** EXERCISE **
Print the listing below exactly.

** DATASET ENTRIES **
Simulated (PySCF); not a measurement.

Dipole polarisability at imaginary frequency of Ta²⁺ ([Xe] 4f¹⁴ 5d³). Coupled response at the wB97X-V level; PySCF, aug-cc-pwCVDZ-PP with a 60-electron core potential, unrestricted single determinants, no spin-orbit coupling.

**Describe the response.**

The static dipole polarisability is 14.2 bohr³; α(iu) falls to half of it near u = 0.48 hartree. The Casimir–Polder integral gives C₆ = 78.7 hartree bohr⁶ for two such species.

** WRITTEN SOLUTION **
Simulated (PySCF); not a measurement.

Dipole polarisability at imaginary frequency of Ta²⁺ ([Xe] 4f¹⁴ 5d³). Coupled response at the wB97X-V level; PySCF, aug-cc-pwCVDZ-PP with a 60-electron core potential, unrestricted single determinants, no spin-orbit coupling.

**Describe the response.**

The static dipole polarisability is 14.2 bohr³; α(iu) falls to half of it near u = 0.48 hartree. The Casimir–Polder integral gives C₆ = 78.7 hartree bohr⁶ for two such species.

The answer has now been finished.